Set the listing down once more, exactly as given.

= = = = = = =
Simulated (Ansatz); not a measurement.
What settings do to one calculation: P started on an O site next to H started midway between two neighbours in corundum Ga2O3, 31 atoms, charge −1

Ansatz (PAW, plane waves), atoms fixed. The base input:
= = = = = = =

Task answer:
Simulated (Ansatz); not a measurement.
What settings do to one calculation: P started on an O site next to H started midway between two neighbours in corundum Ga2O3, 31 atoms, charge −1

Ansatz (PAW, plane waves), atoms fixed. The base input:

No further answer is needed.